* Data extract *
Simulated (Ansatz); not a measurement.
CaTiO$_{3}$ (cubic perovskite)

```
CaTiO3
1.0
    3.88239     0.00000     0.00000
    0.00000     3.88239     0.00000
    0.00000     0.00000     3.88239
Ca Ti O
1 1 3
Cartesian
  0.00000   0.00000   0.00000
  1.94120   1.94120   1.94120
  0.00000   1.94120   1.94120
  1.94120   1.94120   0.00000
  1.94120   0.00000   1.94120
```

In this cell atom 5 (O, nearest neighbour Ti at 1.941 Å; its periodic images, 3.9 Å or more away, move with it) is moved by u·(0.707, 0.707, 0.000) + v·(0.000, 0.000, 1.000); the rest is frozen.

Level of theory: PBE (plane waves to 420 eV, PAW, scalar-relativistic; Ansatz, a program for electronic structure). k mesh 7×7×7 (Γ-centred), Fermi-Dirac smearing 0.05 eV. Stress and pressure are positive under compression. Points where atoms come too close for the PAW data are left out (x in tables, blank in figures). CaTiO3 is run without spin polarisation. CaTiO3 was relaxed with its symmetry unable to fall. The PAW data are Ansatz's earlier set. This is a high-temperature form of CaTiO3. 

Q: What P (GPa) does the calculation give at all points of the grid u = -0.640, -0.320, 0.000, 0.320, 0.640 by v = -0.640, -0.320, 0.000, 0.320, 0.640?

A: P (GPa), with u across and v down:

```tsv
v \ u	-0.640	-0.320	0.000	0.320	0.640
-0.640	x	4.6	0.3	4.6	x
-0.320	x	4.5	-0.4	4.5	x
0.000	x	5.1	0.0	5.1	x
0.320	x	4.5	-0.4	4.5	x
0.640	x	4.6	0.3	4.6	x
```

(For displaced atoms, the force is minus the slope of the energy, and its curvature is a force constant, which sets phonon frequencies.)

* Assigned task *
Please reproduce the lines from the line with "In this cell" to the line with "Q: What P (GPa)", both ends included, exactly as they appear above.

* Written response *
In this cell atom 5 (O, nearest neighbour Ti at 1.941 Å; its periodic images, 3.9 Å or more away, move with it) is moved by u·(0.707, 0.707, 0.000) + v·(0.000, 0.000, 1.000); the rest is frozen.

Level of theory: PBE (plane waves to 420 eV, PAW, scalar-relativistic; Ansatz, a program for electronic structure). k mesh 7×7×7 (Γ-centred), Fermi-Dirac smearing 0.05 eV. Stress and pressure are positive under compression. Points where atoms come too close for the PAW data are left out (x in tables, blank in figures). CaTiO3 is run without spin polarisation. CaTiO3 was relaxed with its symmetry unable to fall. The PAW data are Ansatz's earlier set. This is a high-temperature form of CaTiO3. 

Q: What P (GPa) does the calculation give at all points of the grid u = -0.640, -0.320, 0.000, 0.320, 0.640 by v = -0.640, -0.320, 0.000, 0.320, 0.640?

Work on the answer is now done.